DATA RECORDS:
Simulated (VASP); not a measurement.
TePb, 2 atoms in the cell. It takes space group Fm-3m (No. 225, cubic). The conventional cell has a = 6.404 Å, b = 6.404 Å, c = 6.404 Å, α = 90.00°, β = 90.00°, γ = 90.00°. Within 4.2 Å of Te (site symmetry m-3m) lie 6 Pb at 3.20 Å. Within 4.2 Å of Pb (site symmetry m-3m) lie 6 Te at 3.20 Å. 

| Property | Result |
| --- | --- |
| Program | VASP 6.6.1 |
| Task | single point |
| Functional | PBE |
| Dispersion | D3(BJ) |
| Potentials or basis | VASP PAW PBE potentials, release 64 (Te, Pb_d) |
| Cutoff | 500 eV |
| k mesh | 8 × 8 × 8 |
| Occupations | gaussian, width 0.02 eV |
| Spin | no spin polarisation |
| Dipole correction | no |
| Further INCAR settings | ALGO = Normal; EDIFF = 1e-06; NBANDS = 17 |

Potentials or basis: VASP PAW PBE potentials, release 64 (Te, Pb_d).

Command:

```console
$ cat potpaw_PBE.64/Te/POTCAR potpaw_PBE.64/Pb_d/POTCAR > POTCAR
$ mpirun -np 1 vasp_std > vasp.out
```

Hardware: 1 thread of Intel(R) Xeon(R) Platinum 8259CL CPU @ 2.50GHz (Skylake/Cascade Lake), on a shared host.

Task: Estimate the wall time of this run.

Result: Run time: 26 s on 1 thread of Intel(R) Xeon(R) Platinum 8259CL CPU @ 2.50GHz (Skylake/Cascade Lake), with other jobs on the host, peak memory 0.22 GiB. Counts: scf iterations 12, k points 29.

WORK REQUEST:
A word-for-word copy of the entries, from the first line through the line containing "Task: Estimate the wall time of this run.", is the whole answer.

WORKED SOLUTION:
Simulated (VASP); not a measurement.
TePb, 2 atoms in the cell. It takes space group Fm-3m (No. 225, cubic). The conventional cell has a = 6.404 Å, b = 6.404 Å, c = 6.404 Å, α = 90.00°, β = 90.00°, γ = 90.00°. Within 4.2 Å of Te (site symmetry m-3m) lie 6 Pb at 3.20 Å. Within 4.2 Å of Pb (site symmetry m-3m) lie 6 Te at 3.20 Å. 

| Property | Result |
| --- | --- |
| Program | VASP 6.6.1 |
| Task | single point |
| Functional | PBE |
| Dispersion | D3(BJ) |
| Potentials or basis | VASP PAW PBE potentials, release 64 (Te, Pb_d) |
| Cutoff | 500 eV |
| k mesh | 8 × 8 × 8 |
| Occupations | gaussian, width 0.02 eV |
| Spin | no spin polarisation |
| Dipole correction | no |
| Further INCAR settings | ALGO = Normal; EDIFF = 1e-06; NBANDS = 17 |

Potentials or basis: VASP PAW PBE potentials, release 64 (Te, Pb_d).

Command:

```console
$ cat potpaw_PBE.64/Te/POTCAR potpaw_PBE.64/Pb_d/POTCAR > POTCAR
$ mpirun -np 1 vasp_std > vasp.out
```

Hardware: 1 thread of Intel(R) Xeon(R) Platinum 8259CL CPU @ 2.50GHz (Skylake/Cascade Lake), on a shared host.

Task: Estimate the wall time of this run.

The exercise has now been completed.